'''

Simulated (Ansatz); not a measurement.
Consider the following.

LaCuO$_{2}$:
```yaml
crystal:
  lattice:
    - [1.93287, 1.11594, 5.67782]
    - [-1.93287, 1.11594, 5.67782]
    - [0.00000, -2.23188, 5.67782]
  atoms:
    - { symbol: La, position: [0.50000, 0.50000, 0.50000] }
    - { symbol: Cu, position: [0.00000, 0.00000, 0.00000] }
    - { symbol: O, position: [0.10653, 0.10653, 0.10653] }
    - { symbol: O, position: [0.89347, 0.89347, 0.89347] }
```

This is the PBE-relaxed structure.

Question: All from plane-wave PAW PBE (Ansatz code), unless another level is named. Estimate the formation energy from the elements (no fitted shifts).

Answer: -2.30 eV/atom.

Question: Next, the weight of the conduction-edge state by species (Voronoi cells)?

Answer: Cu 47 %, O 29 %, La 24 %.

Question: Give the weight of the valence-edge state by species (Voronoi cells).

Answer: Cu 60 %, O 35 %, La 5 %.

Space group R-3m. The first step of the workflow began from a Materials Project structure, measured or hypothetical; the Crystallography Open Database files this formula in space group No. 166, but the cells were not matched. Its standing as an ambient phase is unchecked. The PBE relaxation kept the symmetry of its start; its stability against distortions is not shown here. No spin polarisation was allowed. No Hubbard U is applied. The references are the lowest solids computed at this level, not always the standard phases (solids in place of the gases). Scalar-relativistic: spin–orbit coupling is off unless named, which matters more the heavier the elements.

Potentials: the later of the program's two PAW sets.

'''

WORK INSTRUCTION: For this exercise, the records above must be returned exactly.

REPLY:
Simulated (Ansatz); not a measurement.
Consider the following.

LaCuO$_{2}$:
```yaml
crystal:
  lattice:
    - [1.93287, 1.11594, 5.67782]
    - [-1.93287, 1.11594, 5.67782]
    - [0.00000, -2.23188, 5.67782]
  atoms:
    - { symbol: La, position: [0.50000, 0.50000, 0.50000] }
    - { symbol: Cu, position: [0.00000, 0.00000, 0.00000] }
    - { symbol: O, position: [0.10653, 0.10653, 0.10653] }
    - { symbol: O, position: [0.89347, 0.89347, 0.89347] }
```

This is the PBE-relaxed structure.

Question: All from plane-wave PAW PBE (Ansatz code), unless another level is named. Estimate the formation energy from the elements (no fitted shifts).

Answer: -2.30 eV/atom.

Question: Next, the weight of the conduction-edge state by species (Voronoi cells)?

Answer: Cu 47 %, O 29 %, La 24 %.

Question: Give the weight of the valence-edge state by species (Voronoi cells).

Answer: Cu 60 %, O 35 %, La 5 %.

Space group R-3m. The first step of the workflow began from a Materials Project structure, measured or hypothetical; the Crystallography Open Database files this formula in space group No. 166, but the cells were not matched. Its standing as an ambient phase is unchecked. The PBE relaxation kept the symmetry of its start; its stability against distortions is not shown here. No spin polarisation was allowed. No Hubbard U is applied. The references are the lowest solids computed at this level, not always the standard phases (solids in place of the gases). Scalar-relativistic: spin–orbit coupling is off unless named, which matters more the heavier the elements.

Potentials: the later of the program's two PAW sets.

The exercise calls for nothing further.